DATA RECORDS
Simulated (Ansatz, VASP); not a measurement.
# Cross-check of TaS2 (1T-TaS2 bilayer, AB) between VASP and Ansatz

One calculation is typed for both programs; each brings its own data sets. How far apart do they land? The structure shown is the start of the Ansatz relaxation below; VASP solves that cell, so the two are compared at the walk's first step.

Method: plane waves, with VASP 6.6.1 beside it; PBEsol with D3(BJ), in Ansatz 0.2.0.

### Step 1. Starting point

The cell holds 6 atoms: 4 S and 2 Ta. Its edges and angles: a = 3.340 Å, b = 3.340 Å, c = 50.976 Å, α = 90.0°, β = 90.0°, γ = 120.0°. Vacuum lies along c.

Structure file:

ASSIGNMENT
Go through the records above and repeat each one exactly.

WRITTEN SOLUTION
Simulated (Ansatz, VASP); not a measurement.
# Cross-check of TaS2 (1T-TaS2 bilayer, AB) between VASP and Ansatz

One calculation is typed for both programs; each brings its own data sets. How far apart do they land? The structure shown is the start of the Ansatz relaxation below; VASP solves that cell, so the two are compared at the walk's first step.

Method: plane waves, with VASP 6.6.1 beside it; PBEsol with D3(BJ), in Ansatz 0.2.0.

### Step 1. Starting point

The cell holds 6 atoms: 4 S and 2 Ta. Its edges and angles: a = 3.340 Å, b = 3.340 Å, c = 50.976 Å, α = 90.0°, β = 90.0°, γ = 120.0°. Vacuum lies along c.

Structure file:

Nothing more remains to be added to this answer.